**Entries shown**
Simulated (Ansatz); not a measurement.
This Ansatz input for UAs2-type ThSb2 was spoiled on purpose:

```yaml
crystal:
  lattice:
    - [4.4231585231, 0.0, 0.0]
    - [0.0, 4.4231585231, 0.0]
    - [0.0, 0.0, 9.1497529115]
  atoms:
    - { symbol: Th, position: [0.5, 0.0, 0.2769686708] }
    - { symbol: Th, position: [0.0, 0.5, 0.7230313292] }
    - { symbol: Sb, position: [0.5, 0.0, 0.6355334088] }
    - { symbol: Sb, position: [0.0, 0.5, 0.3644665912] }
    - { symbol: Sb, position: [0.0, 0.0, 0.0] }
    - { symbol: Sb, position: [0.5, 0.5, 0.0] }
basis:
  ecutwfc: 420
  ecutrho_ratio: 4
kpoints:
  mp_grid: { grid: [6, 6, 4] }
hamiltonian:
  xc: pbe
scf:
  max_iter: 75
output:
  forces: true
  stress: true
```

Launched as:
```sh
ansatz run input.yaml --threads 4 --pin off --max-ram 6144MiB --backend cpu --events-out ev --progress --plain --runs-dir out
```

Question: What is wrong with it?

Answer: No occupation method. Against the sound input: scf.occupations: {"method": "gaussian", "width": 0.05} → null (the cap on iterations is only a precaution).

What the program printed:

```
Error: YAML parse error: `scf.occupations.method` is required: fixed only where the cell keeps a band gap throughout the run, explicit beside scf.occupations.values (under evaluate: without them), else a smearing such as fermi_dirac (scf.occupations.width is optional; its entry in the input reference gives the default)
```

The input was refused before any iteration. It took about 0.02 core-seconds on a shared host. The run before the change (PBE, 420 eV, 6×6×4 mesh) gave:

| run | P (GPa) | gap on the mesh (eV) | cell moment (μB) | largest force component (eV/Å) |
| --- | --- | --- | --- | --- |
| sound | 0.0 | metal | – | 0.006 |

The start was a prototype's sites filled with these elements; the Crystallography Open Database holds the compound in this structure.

**Assigned task**
Give back the lines of the data exactly as they are written, from the first line through the line containing "metal | – | 0.006 |".

**Exercise output**
Simulated (Ansatz); not a measurement.
This Ansatz input for UAs2-type ThSb2 was spoiled on purpose:

```yaml
crystal:
  lattice:
    - [4.4231585231, 0.0, 0.0]
    - [0.0, 4.4231585231, 0.0]
    - [0.0, 0.0, 9.1497529115]
  atoms:
    - { symbol: Th, position: [0.5, 0.0, 0.2769686708] }
    - { symbol: Th, position: [0.0, 0.5, 0.7230313292] }
    - { symbol: Sb, position: [0.5, 0.0, 0.6355334088] }
    - { symbol: Sb, position: [0.0, 0.5, 0.3644665912] }
    - { symbol: Sb, position: [0.0, 0.0, 0.0] }
    - { symbol: Sb, position: [0.5, 0.5, 0.0] }
basis:
  ecutwfc: 420
  ecutrho_ratio: 4
kpoints:
  mp_grid: { grid: [6, 6, 4] }
hamiltonian:
  xc: pbe
scf:
  max_iter: 75
output:
  forces: true
  stress: true
```

Launched as:
```sh
ansatz run input.yaml --threads 4 --pin off --max-ram 6144MiB --backend cpu --events-out ev --progress --plain --runs-dir out
```

Question: What is wrong with it?

Answer: No occupation method. Against the sound input: scf.occupations: {"method": "gaussian", "width": 0.05} → null (the cap on iterations is only a precaution).

What the program printed:

```
Error: YAML parse error: `scf.occupations.method` is required: fixed only where the cell keeps a band gap throughout the run, explicit beside scf.occupations.values (under evaluate: without them), else a smearing such as fermi_dirac (scf.occupations.width is optional; its entry in the input reference gives the default)
```

The input was refused before any iteration. It took about 0.02 core-seconds on a shared host. The run before the change (PBE, 420 eV, 6×6×4 mesh) gave:

| run | P (GPa) | gap on the mesh (eV) | cell moment (μB) | largest force component (eV/Å) |
| --- | --- | --- | --- | --- |
| sound | 0.0 | metal | – | 0.006 |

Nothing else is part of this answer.